◆ **WORK TASK**
Your answer should consist solely of the lines from the first line of the data through the line with "POTCAR, in this", each reproduced exactly.

──────── MATERIAL SUPPLIED ────────
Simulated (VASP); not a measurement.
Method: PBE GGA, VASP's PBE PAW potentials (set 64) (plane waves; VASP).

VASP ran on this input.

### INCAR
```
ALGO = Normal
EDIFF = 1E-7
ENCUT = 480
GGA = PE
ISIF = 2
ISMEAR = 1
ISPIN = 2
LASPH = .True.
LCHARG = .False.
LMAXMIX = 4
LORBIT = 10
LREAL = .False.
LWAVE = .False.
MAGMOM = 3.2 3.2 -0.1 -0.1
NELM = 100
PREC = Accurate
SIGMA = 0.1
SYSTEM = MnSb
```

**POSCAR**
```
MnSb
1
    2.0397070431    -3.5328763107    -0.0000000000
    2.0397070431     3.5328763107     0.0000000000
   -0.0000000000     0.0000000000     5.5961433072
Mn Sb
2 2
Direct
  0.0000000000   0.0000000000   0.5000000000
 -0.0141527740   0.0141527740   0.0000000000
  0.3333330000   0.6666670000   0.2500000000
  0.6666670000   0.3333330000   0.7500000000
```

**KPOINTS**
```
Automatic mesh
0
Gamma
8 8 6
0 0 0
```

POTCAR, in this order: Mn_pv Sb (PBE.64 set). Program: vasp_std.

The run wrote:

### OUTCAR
────────

◆ **ANSWER SPACE**
Simulated (VASP); not a measurement.
Method: PBE GGA, VASP's PBE PAW potentials (set 64) (plane waves; VASP).

VASP ran on this input.

### INCAR
```
ALGO = Normal
EDIFF = 1E-7
ENCUT = 480
GGA = PE
ISIF = 2
ISMEAR = 1
ISPIN = 2
LASPH = .True.
LCHARG = .False.
LMAXMIX = 4
LORBIT = 10
LREAL = .False.
LWAVE = .False.
MAGMOM = 3.2 3.2 -0.1 -0.1
NELM = 100
PREC = Accurate
SIGMA = 0.1
SYSTEM = MnSb
```

**POSCAR**
```
MnSb
1
    2.0397070431    -3.5328763107    -0.0000000000
    2.0397070431     3.5328763107     0.0000000000
   -0.0000000000     0.0000000000     5.5961433072
Mn Sb
2 2
Direct
  0.0000000000   0.0000000000   0.5000000000
 -0.0141527740   0.0141527740   0.0000000000
  0.3333330000   0.6666670000   0.2500000000
  0.6666670000   0.3333330000   0.7500000000
```

**KPOINTS**
```
Automatic mesh
0
Gamma
8 8 6
0 0 0
```

POTCAR, in this order: Mn_pv Sb (PBE.64 set). Program: vasp_std.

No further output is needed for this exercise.